---------- Dataset entries ----------

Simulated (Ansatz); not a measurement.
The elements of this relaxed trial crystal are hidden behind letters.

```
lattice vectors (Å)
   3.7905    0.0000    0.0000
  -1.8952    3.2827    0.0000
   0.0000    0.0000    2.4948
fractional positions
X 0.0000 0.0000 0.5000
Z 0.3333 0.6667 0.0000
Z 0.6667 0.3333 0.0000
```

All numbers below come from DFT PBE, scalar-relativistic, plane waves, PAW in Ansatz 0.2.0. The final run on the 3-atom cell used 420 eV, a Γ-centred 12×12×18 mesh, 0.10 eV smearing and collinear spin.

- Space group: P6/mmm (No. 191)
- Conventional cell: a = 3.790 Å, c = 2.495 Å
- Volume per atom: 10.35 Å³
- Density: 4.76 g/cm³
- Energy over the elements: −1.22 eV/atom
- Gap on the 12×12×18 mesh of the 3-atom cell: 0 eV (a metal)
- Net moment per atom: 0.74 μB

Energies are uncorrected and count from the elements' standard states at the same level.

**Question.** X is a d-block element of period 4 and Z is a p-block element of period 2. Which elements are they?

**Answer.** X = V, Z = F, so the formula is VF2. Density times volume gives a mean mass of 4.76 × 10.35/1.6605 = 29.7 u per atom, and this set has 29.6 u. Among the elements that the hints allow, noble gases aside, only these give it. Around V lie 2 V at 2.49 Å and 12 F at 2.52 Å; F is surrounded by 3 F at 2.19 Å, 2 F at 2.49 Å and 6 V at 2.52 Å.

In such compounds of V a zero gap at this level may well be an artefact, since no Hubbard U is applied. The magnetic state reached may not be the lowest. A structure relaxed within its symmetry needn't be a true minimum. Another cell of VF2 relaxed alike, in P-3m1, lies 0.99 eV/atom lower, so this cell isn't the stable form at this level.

----------

Exercise
Everything from the first line of the material through the line containing "All numbers below" is to be printed exactly; lines after that are to be left out.

Result
Simulated (Ansatz); not a measurement.
The elements of this relaxed trial crystal are hidden behind letters.

```
lattice vectors (Å)
   3.7905    0.0000    0.0000
  -1.8952    3.2827    0.0000
   0.0000    0.0000    2.4948
fractional positions
X 0.0000 0.0000 0.5000
Z 0.3333 0.6667 0.0000
Z 0.6667 0.3333 0.0000
```

All numbers below come from DFT PBE, scalar-relativistic, plane waves, PAW in Ansatz 0.2.0. The final run on the 3-atom cell used 420 eV, a Γ-centred 12×12×18 mesh, 0.10 eV smearing and collinear spin.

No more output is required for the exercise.